Print out every record below, exactly as written.

--- Extracted entries Enclosed Below ---

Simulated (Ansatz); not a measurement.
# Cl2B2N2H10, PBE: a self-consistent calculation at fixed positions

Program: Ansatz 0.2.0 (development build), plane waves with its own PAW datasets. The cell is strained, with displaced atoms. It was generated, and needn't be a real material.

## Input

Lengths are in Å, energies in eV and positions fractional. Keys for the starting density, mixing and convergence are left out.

--- End of Enclosed Extracted entries ---

* [Expected answer]:
Simulated (Ansatz); not a measurement.
# Cl2B2N2H10, PBE: a self-consistent calculation at fixed positions

Program: Ansatz 0.2.0 (development build), plane waves with its own PAW datasets. The cell is strained, with displaced atoms. It was generated, and needn't be a real material.

## Input

Lengths are in Å, energies in eV and positions fractional. Keys for the starting density, mixing and convergence are left out.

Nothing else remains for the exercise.